━━━━━━━━━━━━━━━━━━━━

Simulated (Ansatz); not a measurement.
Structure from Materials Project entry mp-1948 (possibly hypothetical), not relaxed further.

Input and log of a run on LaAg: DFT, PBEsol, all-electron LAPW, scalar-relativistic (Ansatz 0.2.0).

━━━━━━━━━━━━━━━━━━━━

◆ Activity ◆
Nothing in the records should differ from the original when you retype them.

◆ Your response ◆
Simulated (Ansatz); not a measurement.
Structure from Materials Project entry mp-1948 (possibly hypothetical), not relaxed further.

Input and log of a run on LaAg: DFT, PBEsol, all-electron LAPW, scalar-relativistic (Ansatz 0.2.0).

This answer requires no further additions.